* _Record excerpts_
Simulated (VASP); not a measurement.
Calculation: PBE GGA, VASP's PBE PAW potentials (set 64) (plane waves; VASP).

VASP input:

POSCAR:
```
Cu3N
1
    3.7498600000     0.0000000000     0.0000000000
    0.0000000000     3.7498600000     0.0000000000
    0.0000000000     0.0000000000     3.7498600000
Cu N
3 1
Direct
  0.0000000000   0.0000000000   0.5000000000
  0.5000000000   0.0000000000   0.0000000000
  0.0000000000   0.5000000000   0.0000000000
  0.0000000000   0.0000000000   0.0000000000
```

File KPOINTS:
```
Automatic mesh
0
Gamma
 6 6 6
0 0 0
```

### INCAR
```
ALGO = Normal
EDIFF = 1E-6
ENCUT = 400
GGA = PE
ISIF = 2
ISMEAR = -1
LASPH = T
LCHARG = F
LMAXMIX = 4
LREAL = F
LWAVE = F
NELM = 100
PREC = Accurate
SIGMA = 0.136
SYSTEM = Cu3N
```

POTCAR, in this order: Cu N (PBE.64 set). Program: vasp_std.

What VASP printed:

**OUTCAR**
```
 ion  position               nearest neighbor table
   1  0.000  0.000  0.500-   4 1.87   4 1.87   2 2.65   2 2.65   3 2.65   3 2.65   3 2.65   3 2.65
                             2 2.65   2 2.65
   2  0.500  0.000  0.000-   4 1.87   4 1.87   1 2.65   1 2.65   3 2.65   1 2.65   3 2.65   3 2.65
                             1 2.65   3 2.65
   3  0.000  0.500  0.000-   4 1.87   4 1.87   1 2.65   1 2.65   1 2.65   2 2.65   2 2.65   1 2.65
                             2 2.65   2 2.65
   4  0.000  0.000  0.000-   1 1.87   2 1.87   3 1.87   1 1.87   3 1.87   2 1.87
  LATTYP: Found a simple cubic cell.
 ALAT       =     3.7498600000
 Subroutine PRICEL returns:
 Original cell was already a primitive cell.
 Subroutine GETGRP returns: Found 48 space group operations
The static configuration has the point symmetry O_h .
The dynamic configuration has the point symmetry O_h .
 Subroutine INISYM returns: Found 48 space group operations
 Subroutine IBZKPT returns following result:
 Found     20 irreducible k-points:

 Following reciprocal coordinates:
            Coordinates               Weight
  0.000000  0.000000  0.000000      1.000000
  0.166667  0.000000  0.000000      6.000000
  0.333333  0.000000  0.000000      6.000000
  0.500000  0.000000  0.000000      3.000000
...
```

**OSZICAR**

* _Action item_
Copy exactly the lines that run from the first line of the data to the line containing "POTCAR, in this", please, with both ends included and nothing else.

* _Solution_
Simulated (VASP); not a measurement.
Calculation: PBE GGA, VASP's PBE PAW potentials (set 64) (plane waves; VASP).

VASP input:

POSCAR:
```
Cu3N
1
    3.7498600000     0.0000000000     0.0000000000
    0.0000000000     3.7498600000     0.0000000000
    0.0000000000     0.0000000000     3.7498600000
Cu N
3 1
Direct
  0.0000000000   0.0000000000   0.5000000000
  0.5000000000   0.0000000000   0.0000000000
  0.0000000000   0.5000000000   0.0000000000
  0.0000000000   0.0000000000   0.0000000000
```

File KPOINTS:
```
Automatic mesh
0
Gamma
 6 6 6
0 0 0
```

### INCAR
```
ALGO = Normal
EDIFF = 1E-6
ENCUT = 400
GGA = PE
ISIF = 2
ISMEAR = -1
LASPH = T
LCHARG = F
LMAXMIX = 4
LREAL = F
LWAVE = F
NELM = 100
PREC = Accurate
SIGMA = 0.136
SYSTEM = Cu3N
```

POTCAR, in this order: Cu N (PBE.64 set). Program: vasp_std.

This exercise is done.